-- Task item --
The listing below should be copied in full, word for word.

+--

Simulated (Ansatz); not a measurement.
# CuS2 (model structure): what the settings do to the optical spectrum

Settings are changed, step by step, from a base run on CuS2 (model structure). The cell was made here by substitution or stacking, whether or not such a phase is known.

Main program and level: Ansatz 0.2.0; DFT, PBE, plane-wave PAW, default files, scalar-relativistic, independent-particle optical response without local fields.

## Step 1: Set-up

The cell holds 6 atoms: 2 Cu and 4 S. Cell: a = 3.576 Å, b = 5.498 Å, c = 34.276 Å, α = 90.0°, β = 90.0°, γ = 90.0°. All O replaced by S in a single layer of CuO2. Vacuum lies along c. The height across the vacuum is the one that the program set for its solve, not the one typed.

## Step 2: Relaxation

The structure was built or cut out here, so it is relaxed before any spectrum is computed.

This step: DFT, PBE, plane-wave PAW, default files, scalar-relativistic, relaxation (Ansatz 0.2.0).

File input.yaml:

+--

-- Expected answer --
Simulated (Ansatz); not a measurement.
# CuS2 (model structure): what the settings do to the optical spectrum

Settings are changed, step by step, from a base run on CuS2 (model structure). The cell was made here by substitution or stacking, whether or not such a phase is known.

Main program and level: Ansatz 0.2.0; DFT, PBE, plane-wave PAW, default files, scalar-relativistic, independent-particle optical response without local fields.

## Step 1: Set-up

The cell holds 6 atoms: 2 Cu and 4 S. Cell: a = 3.576 Å, b = 5.498 Å, c = 34.276 Å, α = 90.0°, β = 90.0°, γ = 90.0°. All O replaced by S in a single layer of CuO2. Vacuum lies along c. The height across the vacuum is the one that the program set for its solve, not the one typed.

## Step 2: Relaxation

The structure was built or cut out here, so it is relaxed before any spectrum is computed.

This step: DFT, PBE, plane-wave PAW, default files, scalar-relativistic, relaxation (Ansatz 0.2.0).

File input.yaml:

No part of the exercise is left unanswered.